Required action =
Using the records that appear below, write out exactly the lines from the one with "- No non-analytic" through the one with "- The structure is", keeping both end lines.

Information =
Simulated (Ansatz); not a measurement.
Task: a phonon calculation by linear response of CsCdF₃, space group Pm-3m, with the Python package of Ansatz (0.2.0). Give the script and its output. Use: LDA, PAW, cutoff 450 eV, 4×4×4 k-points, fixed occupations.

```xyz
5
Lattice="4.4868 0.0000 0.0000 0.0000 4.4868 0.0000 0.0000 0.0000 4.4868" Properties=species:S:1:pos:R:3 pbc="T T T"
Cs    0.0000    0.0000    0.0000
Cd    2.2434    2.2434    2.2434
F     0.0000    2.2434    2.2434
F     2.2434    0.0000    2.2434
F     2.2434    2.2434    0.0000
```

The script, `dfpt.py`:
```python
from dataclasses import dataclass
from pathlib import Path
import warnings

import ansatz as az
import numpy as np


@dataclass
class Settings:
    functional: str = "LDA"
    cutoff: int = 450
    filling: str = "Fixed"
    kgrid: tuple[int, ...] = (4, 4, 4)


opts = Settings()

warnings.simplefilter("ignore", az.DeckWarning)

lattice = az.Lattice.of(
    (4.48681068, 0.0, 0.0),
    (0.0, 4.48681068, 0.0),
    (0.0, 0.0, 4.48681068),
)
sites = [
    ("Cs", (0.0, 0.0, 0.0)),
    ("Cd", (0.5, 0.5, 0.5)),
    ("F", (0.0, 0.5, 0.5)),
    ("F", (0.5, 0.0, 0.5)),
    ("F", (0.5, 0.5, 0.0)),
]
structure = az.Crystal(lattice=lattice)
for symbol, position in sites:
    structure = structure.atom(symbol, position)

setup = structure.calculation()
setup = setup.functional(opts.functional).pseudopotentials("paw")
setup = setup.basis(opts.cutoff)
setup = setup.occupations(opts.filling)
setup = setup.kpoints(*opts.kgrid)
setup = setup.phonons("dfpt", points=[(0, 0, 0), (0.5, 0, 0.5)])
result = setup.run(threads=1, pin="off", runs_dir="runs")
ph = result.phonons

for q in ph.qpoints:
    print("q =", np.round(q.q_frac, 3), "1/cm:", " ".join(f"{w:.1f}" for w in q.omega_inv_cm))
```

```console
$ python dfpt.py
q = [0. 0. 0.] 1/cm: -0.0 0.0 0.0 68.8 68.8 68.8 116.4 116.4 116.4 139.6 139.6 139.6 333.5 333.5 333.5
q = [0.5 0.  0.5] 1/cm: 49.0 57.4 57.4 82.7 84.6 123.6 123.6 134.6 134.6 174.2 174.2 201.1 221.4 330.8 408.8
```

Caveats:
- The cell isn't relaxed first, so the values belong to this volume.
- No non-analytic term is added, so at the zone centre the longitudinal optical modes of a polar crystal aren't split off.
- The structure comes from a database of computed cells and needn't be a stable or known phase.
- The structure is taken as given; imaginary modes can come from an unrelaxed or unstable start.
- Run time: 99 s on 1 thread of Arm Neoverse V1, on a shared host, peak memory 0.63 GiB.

Written reply =
- No non-analytic term is added, so at the zone centre the longitudinal optical modes of a polar crystal aren't split off.
- The structure comes from a database of computed cells and needn't be a stable or known phase.
- The structure is taken as given; imaginary modes can come from an unrelaxed or unstable start.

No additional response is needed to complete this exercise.